DATA TO EXAMINE Start Marker

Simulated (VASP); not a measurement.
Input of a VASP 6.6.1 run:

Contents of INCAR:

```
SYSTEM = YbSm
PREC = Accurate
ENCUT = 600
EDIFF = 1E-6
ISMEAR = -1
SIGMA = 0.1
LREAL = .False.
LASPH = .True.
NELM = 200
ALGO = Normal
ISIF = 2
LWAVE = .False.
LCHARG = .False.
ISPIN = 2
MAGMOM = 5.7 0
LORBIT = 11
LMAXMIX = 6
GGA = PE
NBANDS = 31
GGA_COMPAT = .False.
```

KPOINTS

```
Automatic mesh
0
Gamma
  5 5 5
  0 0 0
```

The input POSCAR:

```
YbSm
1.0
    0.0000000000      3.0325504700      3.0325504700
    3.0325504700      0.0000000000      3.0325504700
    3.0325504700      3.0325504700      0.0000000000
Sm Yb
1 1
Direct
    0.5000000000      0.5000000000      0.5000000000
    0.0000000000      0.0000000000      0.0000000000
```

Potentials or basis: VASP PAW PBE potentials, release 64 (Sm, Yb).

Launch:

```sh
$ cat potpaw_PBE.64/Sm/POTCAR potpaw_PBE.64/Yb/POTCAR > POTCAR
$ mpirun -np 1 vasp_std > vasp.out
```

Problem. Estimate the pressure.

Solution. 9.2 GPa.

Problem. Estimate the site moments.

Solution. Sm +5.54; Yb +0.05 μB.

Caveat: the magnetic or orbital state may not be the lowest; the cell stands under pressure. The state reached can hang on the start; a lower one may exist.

DATA TO EXAMINE End Marker

Quote, word for word, every line from the top of the entries through the line that holds "Potentials or basis: VASP".

Simulated (VASP); not a measurement.
Input of a VASP 6.6.1 run:

Contents of INCAR:

```
SYSTEM = YbSm
PREC = Accurate
ENCUT = 600
EDIFF = 1E-6
ISMEAR = -1
SIGMA = 0.1
LREAL = .False.
LASPH = .True.
NELM = 200
ALGO = Normal
ISIF = 2
LWAVE = .False.
LCHARG = .False.
ISPIN = 2
MAGMOM = 5.7 0
LORBIT = 11
LMAXMIX = 6
GGA = PE
NBANDS = 31
GGA_COMPAT = .False.
```

KPOINTS

```
Automatic mesh
0
Gamma
  5 5 5
  0 0 0
```

The input POSCAR:

```
YbSm
1.0
    0.0000000000      3.0325504700      3.0325504700
    3.0325504700      0.0000000000      3.0325504700
    3.0325504700      3.0325504700      0.0000000000
Sm Yb
1 1
Direct
    0.5000000000      0.5000000000      0.5000000000
    0.0000000000      0.0000000000      0.0000000000
```

Potentials or basis: VASP PAW PBE potentials, release 64 (Sm, Yb).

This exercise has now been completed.